#### Work task
Reproduce every entry exactly as written.

┄┄┄┄┄┄┄┄┄┄┄┄┄┄┄┄┄┄┄┄
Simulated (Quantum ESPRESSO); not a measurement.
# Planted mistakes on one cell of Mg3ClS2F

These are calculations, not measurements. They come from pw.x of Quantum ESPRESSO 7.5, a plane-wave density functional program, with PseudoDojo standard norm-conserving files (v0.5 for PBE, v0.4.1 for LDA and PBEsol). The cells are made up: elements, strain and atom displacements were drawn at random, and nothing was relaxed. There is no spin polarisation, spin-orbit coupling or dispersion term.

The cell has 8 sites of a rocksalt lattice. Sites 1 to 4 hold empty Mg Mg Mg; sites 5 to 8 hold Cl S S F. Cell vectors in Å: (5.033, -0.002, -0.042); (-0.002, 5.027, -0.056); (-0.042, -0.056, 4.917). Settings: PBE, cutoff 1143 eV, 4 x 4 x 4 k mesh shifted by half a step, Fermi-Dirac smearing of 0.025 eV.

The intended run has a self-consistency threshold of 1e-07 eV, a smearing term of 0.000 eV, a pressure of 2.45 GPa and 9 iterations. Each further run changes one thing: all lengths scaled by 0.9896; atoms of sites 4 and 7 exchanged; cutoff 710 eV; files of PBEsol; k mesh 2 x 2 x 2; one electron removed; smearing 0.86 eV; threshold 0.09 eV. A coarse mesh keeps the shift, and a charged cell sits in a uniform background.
┄┄┄┄┄┄┄┄┄┄┄┄┄┄┄┄┄┄┄┄

#### Result
Simulated (Quantum ESPRESSO); not a measurement.
# Planted mistakes on one cell of Mg3ClS2F

These are calculations, not measurements. They come from pw.x of Quantum ESPRESSO 7.5, a plane-wave density functional program, with PseudoDojo standard norm-conserving files (v0.5 for PBE, v0.4.1 for LDA and PBEsol). The cells are made up: elements, strain and atom displacements were drawn at random, and nothing was relaxed. There is no spin polarisation, spin-orbit coupling or dispersion term.

The cell has 8 sites of a rocksalt lattice. Sites 1 to 4 hold empty Mg Mg Mg; sites 5 to 8 hold Cl S S F. Cell vectors in Å: (5.033, -0.002, -0.042); (-0.002, 5.027, -0.056); (-0.042, -0.056, 4.917). Settings: PBE, cutoff 1143 eV, 4 x 4 x 4 k mesh shifted by half a step, Fermi-Dirac smearing of 0.025 eV.

The intended run has a self-consistency threshold of 1e-07 eV, a smearing term of 0.000 eV, a pressure of 2.45 GPa and 9 iterations. Each further run changes one thing: all lengths scaled by 0.9896; atoms of sites 4 and 7 exchanged; cutoff 710 eV; files of PBEsol; k mesh 2 x 2 x 2; one electron removed; smearing 0.86 eV; threshold 0.09 eV. A coarse mesh keeps the shift, and a charged cell sits in a uniform background.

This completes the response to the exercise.